* _Assigned task_:
The stretch from the line with "The ion Bk⁵⁺" through the line with "A figure with" in the records below: write it out exactly, and nothing else.

* _Exercise data_:
- - -

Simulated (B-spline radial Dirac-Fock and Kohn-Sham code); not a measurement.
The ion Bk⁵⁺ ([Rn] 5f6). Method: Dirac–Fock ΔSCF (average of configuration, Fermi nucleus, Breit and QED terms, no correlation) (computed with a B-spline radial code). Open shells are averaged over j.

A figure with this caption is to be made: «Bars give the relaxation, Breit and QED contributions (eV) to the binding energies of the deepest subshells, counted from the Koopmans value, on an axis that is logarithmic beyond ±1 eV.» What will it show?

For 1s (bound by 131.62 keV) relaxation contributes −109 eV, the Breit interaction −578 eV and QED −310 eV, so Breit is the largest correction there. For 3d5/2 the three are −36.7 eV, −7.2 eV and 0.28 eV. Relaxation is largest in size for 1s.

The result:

- - -

* _Solution_:
The ion Bk⁵⁺ ([Rn] 5f6). Method: Dirac–Fock ΔSCF (average of configuration, Fermi nucleus, Breit and QED terms, no correlation) (computed with a B-spline radial code). Open shells are averaged over j.

A figure with this caption is to be made: «Bars give the relaxation, Breit and QED contributions (eV) to the binding energies of the deepest subshells, counted from the Koopmans value, on an axis that is logarithmic beyond ±1 eV.» What will it show?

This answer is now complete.